[Provided material — start]

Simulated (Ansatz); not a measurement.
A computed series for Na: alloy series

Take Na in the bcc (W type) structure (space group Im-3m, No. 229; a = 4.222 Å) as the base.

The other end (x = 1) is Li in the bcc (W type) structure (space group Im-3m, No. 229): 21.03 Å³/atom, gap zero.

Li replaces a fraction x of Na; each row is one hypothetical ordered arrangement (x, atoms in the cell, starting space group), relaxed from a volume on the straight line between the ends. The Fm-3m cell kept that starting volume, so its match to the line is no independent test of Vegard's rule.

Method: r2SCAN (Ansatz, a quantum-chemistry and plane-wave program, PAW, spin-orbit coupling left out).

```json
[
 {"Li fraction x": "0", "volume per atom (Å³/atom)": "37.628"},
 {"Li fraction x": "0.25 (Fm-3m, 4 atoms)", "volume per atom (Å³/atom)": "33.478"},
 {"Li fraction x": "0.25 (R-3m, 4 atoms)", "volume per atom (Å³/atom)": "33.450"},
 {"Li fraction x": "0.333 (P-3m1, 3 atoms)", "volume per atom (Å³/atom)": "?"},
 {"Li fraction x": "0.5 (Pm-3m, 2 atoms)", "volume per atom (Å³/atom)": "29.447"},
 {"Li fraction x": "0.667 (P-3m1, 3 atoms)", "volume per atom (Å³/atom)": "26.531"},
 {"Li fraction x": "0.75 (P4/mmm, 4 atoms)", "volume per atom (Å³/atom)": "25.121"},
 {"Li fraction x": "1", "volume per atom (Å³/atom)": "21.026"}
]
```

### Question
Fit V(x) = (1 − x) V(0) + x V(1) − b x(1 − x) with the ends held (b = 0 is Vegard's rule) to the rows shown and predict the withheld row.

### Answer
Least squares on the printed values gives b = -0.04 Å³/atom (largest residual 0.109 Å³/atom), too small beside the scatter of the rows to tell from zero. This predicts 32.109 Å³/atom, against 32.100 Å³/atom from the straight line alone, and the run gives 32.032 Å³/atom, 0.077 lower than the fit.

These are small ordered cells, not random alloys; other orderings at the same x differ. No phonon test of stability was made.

[Provided material — finish]

[Action item] The lines to retype run from the start of the entries through the line containing "### Question"; reproduce them exactly and add nothing.

[Response area]
Simulated (Ansatz); not a measurement.
A computed series for Na: alloy series

Take Na in the bcc (W type) structure (space group Im-3m, No. 229; a = 4.222 Å) as the base.

The other end (x = 1) is Li in the bcc (W type) structure (space group Im-3m, No. 229): 21.03 Å³/atom, gap zero.

Li replaces a fraction x of Na; each row is one hypothetical ordered arrangement (x, atoms in the cell, starting space group), relaxed from a volume on the straight line between the ends. The Fm-3m cell kept that starting volume, so its match to the line is no independent test of Vegard's rule.

Method: r2SCAN (Ansatz, a quantum-chemistry and plane-wave program, PAW, spin-orbit coupling left out).

```json
[
 {"Li fraction x": "0", "volume per atom (Å³/atom)": "37.628"},
 {"Li fraction x": "0.25 (Fm-3m, 4 atoms)", "volume per atom (Å³/atom)": "33.478"},
 {"Li fraction x": "0.25 (R-3m, 4 atoms)", "volume per atom (Å³/atom)": "33.450"},
 {"Li fraction x": "0.333 (P-3m1, 3 atoms)", "volume per atom (Å³/atom)": "?"},
 {"Li fraction x": "0.5 (Pm-3m, 2 atoms)", "volume per atom (Å³/atom)": "29.447"},
 {"Li fraction x": "0.667 (P-3m1, 3 atoms)", "volume per atom (Å³/atom)": "26.531"},
 {"Li fraction x": "0.75 (P4/mmm, 4 atoms)", "volume per atom (Å³/atom)": "25.121"},
 {"Li fraction x": "1", "volume per atom (Å³/atom)": "21.026"}
]
```

### Question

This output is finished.